• **Task item**: Your output should be the lines of the entries below, exactly, from the first one through the line that holds "spin polarisation |".

• **Dataset content**:
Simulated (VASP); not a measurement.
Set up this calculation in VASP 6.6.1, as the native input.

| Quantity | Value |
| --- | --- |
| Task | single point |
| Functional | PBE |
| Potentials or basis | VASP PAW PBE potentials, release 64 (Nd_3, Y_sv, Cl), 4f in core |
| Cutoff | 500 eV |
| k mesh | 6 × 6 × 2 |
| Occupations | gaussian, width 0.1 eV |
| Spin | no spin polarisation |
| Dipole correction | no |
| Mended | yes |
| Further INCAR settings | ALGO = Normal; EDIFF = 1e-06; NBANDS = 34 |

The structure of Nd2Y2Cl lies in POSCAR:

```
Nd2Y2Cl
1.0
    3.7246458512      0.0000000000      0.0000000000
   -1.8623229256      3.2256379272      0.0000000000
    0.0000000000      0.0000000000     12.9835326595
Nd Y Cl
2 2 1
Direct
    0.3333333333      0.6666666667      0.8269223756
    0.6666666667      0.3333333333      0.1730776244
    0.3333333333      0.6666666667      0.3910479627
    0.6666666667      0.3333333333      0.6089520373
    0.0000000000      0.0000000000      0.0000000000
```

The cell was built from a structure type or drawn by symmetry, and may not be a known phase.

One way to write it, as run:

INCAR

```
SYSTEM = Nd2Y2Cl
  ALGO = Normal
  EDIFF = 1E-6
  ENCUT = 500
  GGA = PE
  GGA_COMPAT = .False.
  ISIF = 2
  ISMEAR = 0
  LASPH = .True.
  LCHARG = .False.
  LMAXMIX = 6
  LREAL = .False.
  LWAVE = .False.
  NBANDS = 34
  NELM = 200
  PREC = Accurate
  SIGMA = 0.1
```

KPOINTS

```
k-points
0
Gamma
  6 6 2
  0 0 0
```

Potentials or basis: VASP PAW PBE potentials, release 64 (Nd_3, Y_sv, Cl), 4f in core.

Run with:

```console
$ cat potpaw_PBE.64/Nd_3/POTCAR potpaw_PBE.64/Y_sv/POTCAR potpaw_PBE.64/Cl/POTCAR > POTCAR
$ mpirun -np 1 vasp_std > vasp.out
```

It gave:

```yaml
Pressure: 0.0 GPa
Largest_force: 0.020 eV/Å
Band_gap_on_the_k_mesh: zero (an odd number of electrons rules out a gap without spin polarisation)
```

• **Response box**:
Simulated (VASP); not a measurement.
Set up this calculation in VASP 6.6.1, as the native input.

| Quantity | Value |
| --- | --- |
| Task | single point |
| Functional | PBE |
| Potentials or basis | VASP PAW PBE potentials, release 64 (Nd_3, Y_sv, Cl), 4f in core |
| Cutoff | 500 eV |
| k mesh | 6 × 6 × 2 |
| Occupations | gaussian, width 0.1 eV |
| Spin | no spin polarisation |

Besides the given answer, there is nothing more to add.